**Assigned task**
Emit an exact copy of the lines running from the start of the records to the line containing "# CaO: n-type power factor against doping", both included.

**Given entries**
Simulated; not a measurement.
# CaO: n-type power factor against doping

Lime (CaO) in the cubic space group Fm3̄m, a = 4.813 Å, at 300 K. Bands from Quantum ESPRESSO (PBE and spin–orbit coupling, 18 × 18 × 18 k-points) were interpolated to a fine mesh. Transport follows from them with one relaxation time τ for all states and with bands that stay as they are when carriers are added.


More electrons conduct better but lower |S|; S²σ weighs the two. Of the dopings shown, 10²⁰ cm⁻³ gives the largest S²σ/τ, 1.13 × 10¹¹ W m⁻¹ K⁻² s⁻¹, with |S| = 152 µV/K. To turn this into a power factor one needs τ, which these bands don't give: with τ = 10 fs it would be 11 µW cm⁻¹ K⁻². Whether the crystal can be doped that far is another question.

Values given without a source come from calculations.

**Your response**
Simulated; not a measurement.
# CaO: n-type power factor against doping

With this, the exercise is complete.